▶ Brief
An exact transcript of all the records is required, with nothing left out.

▶ Listed entries
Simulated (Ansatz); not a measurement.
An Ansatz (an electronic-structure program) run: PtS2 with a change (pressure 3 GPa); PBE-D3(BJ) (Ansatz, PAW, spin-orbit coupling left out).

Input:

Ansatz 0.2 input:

▶ Exercise response
Simulated (Ansatz); not a measurement.
An Ansatz (an electronic-structure program) run: PtS2 with a change (pressure 3 GPa); PBE-D3(BJ) (Ansatz, PAW, spin-orbit coupling left out).

Input:

Ansatz 0.2 input:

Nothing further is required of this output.